- _Exercise_
Verbatim, and with nothing else, reproduce the data below from its first line through the line containing "(1) -0.6 GPa.".

*** Block opens ***
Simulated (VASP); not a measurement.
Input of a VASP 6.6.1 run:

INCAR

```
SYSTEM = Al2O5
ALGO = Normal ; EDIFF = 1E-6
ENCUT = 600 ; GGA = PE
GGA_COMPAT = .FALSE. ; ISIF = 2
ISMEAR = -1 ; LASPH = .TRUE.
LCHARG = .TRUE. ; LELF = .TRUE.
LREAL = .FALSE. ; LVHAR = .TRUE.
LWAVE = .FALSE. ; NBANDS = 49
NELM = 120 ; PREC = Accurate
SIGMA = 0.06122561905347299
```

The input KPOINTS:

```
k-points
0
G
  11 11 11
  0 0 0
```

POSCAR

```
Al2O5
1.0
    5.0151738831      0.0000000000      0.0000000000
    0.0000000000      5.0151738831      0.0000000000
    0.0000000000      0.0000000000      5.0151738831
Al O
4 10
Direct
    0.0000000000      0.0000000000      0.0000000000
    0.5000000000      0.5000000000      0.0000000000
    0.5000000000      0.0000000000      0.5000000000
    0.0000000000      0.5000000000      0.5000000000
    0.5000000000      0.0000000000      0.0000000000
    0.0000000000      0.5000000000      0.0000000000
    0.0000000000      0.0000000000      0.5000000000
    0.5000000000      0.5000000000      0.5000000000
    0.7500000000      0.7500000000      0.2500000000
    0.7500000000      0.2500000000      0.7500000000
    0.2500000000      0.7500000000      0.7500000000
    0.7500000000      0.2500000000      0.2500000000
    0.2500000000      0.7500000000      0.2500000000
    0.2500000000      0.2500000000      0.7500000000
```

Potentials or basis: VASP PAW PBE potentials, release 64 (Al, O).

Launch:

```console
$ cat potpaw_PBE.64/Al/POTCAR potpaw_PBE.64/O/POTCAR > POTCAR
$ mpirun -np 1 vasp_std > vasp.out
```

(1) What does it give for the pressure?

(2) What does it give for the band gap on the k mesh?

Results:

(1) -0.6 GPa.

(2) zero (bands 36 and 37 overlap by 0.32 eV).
*** Block closes ***

- _Exercise response_
Simulated (VASP); not a measurement.
Input of a VASP 6.6.1 run:

INCAR

```
SYSTEM = Al2O5
ALGO = Normal ; EDIFF = 1E-6
ENCUT = 600 ; GGA = PE
GGA_COMPAT = .FALSE. ; ISIF = 2
ISMEAR = -1 ; LASPH = .TRUE.
LCHARG = .TRUE. ; LELF = .TRUE.
LREAL = .FALSE. ; LVHAR = .TRUE.
LWAVE = .FALSE. ; NBANDS = 49
NELM = 120 ; PREC = Accurate
SIGMA = 0.06122561905347299
```

The input KPOINTS:

```
k-points
0
G
  11 11 11
  0 0 0
```

POSCAR

```
Al2O5
1.0
    5.0151738831      0.0000000000      0.0000000000
    0.0000000000      5.0151738831      0.0000000000
    0.0000000000      0.0000000000      5.0151738831
Al O
4 10
Direct
    0.0000000000      0.0000000000      0.0000000000
    0.5000000000      0.5000000000      0.0000000000
    0.5000000000      0.0000000000      0.5000000000
    0.0000000000      0.5000000000      0.5000000000
    0.5000000000      0.0000000000      0.0000000000
    0.0000000000      0.5000000000      0.0000000000
    0.0000000000      0.0000000000      0.5000000000
    0.5000000000      0.5000000000      0.5000000000
    0.7500000000      0.7500000000      0.2500000000
    0.7500000000      0.2500000000      0.7500000000
    0.2500000000      0.7500000000      0.7500000000
    0.7500000000      0.2500000000      0.2500000000
    0.2500000000      0.7500000000      0.2500000000
    0.2500000000      0.2500000000      0.7500000000
```

Potentials or basis: VASP PAW PBE potentials, release 64 (Al, O).

Launch:

```console
$ cat potpaw_PBE.64/Al/POTCAR potpaw_PBE.64/O/POTCAR > POTCAR
$ mpirun -np 1 vasp_std > vasp.out
```

(1) What does it give for the pressure?

(2) What does it give for the band gap on the k mesh?

Results:

(1) -0.6 GPa.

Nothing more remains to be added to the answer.